Assignment =>
The entries must be retyped exactly, down to the last line.

BEGIN Information given
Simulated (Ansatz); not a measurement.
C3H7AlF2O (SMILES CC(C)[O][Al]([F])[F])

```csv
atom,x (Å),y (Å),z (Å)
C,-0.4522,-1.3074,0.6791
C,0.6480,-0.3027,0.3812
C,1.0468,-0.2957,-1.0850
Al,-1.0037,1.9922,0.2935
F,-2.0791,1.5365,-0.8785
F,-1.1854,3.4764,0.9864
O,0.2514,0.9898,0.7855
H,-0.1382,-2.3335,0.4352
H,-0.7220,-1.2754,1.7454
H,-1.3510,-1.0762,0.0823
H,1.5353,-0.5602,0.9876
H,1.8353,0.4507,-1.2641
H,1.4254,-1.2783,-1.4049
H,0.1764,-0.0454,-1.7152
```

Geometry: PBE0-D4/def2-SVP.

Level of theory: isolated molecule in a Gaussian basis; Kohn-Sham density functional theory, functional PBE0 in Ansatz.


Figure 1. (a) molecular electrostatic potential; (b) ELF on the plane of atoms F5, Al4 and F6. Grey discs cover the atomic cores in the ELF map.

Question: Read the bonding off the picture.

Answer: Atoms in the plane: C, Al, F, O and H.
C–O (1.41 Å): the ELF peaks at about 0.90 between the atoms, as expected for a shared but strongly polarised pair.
END Information given

Written response =>
Simulated (Ansatz); not a measurement.
C3H7AlF2O (SMILES CC(C)[O][Al]([F])[F])

```csv
atom,x (Å),y (Å),z (Å)
C,-0.4522,-1.3074,0.6791
C,0.6480,-0.3027,0.3812
C,1.0468,-0.2957,-1.0850
Al,-1.0037,1.9922,0.2935
F,-2.0791,1.5365,-0.8785
F,-1.1854,3.4764,0.9864
O,0.2514,0.9898,0.7855
H,-0.1382,-2.3335,0.4352
H,-0.7220,-1.2754,1.7454
H,-1.3510,-1.0762,0.0823
H,1.5353,-0.5602,0.9876
H,1.8353,0.4507,-1.2641
H,1.4254,-1.2783,-1.4049
H,0.1764,-0.0454,-1.7152
```

Geometry: PBE0-D4/def2-SVP.

Level of theory: isolated molecule in a Gaussian basis; Kohn-Sham density functional theory, functional PBE0 in Ansatz.


Figure 1. (a) molecular electrostatic potential; (b) ELF on the plane of atoms F5, Al4 and F6. Grey discs cover the atomic cores in the ELF map.

Question: Read the bonding off the picture.

Answer: Atoms in the plane: C, Al, F, O and H.
C–O (1.41 Å): the ELF peaks at about 0.90 between the atoms, as expected for a shared but strongly polarised pair.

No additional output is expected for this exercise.